(Beginning of DATA EXCERPTS)
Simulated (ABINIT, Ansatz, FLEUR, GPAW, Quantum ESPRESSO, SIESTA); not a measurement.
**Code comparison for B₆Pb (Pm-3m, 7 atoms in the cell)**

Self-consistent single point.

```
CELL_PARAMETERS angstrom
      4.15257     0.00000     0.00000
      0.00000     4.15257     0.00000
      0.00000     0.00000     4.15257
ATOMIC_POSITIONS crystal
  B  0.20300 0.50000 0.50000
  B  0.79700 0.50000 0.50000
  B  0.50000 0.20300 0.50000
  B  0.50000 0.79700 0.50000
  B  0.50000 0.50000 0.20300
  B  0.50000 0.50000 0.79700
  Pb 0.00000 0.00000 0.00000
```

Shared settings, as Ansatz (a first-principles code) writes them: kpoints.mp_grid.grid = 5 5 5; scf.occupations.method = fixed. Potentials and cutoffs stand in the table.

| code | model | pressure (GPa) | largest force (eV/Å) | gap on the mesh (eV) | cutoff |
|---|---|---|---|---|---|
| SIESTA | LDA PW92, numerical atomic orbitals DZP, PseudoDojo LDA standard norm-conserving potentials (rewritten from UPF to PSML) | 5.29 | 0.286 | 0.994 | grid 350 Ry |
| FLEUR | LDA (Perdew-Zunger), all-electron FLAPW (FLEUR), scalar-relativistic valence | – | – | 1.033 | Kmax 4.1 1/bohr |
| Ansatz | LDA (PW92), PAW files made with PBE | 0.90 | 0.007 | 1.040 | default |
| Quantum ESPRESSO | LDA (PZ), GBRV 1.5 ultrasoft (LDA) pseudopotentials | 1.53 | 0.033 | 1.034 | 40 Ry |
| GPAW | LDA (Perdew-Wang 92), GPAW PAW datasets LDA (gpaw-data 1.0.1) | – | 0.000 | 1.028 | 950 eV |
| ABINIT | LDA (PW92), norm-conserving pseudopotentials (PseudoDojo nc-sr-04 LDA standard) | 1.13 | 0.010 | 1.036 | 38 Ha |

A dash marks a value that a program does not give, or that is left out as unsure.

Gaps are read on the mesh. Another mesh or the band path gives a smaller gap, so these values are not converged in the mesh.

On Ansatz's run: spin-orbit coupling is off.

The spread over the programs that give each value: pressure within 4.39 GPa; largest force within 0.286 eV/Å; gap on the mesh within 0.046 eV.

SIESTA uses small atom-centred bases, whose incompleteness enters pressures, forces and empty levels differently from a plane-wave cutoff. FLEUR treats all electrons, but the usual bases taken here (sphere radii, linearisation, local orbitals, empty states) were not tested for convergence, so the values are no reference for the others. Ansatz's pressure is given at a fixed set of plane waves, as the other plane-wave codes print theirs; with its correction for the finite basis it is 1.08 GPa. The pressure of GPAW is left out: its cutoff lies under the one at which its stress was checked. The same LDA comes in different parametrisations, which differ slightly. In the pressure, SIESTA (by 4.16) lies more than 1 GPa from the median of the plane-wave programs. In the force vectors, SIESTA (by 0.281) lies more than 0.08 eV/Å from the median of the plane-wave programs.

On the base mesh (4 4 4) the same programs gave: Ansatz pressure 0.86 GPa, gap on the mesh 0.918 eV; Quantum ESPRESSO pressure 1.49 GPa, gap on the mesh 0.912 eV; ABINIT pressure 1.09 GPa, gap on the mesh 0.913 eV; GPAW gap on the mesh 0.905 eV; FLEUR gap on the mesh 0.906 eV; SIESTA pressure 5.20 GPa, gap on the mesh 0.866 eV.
(End of DATA EXCERPTS)

WORK ITEM: Leave out every line above except those from the line with "1.034 | 40 Ry |" up to and including the line with "The spread over", and copy those exactly.

TASK RESULT:
| Quantum ESPRESSO | LDA (PZ), GBRV 1.5 ultrasoft (LDA) pseudopotentials | 1.53 | 0.033 | 1.034 | 40 Ry |
| GPAW | LDA (Perdew-Wang 92), GPAW PAW datasets LDA (gpaw-data 1.0.1) | – | 0.000 | 1.028 | 950 eV |
| ABINIT | LDA (PW92), norm-conserving pseudopotentials (PseudoDojo nc-sr-04 LDA standard) | 1.13 | 0.010 | 1.036 | 38 Ha |

A dash marks a value that a program does not give, or that is left out as unsure.

Gaps are read on the mesh. Another mesh or the band path gives a smaller gap, so these values are not converged in the mesh.

On Ansatz's run: spin-orbit coupling is off.

The spread over the programs that give each value: pressure within 4.39 GPa; largest force within 0.286 eV/Å; gap on the mesh within 0.046 eV.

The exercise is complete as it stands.